### EXCERPTED RECORDS
+--

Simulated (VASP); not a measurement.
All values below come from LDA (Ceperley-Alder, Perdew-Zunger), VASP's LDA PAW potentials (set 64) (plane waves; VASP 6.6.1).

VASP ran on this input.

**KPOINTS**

+--

### ASSIGNMENT
Transcribe each line of the data above, unaltered, from the one where "All values below" appears to the one where "VASP ran on this input." appears, inclusive of both.

### RESULT
All values below come from LDA (Ceperley-Alder, Perdew-Zunger), VASP's LDA PAW potentials (set 64) (plane waves; VASP 6.6.1).

VASP ran on this input.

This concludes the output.